▶ [Action item]:
Line by line, transcribe the listing below exactly.

▶ [Given entries]:
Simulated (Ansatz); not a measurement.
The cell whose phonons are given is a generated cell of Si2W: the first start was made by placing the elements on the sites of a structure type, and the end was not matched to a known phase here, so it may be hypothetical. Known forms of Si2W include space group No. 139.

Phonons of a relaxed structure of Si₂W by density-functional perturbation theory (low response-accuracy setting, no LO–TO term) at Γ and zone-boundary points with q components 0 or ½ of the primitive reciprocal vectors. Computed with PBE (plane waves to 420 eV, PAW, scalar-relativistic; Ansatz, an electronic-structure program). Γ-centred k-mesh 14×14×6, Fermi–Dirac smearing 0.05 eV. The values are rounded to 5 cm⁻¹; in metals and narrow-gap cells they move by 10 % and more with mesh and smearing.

▶ [Your solution]:
Simulated (Ansatz); not a measurement.
The cell whose phonons are given is a generated cell of Si2W: the first start was made by placing the elements on the sites of a structure type, and the end was not matched to a known phase here, so it may be hypothetical. Known forms of Si2W include space group No. 139.

Phonons of a relaxed structure of Si₂W by density-functional perturbation theory (low response-accuracy setting, no LO–TO term) at Γ and zone-boundary points with q components 0 or ½ of the primitive reciprocal vectors. Computed with PBE (plane waves to 420 eV, PAW, scalar-relativistic; Ansatz, an electronic-structure program). Γ-centred k-mesh 14×14×6, Fermi–Dirac smearing 0.05 eV. The values are rounded to 5 cm⁻¹; in metals and narrow-gap cells they move by 10 % and more with mesh and smearing.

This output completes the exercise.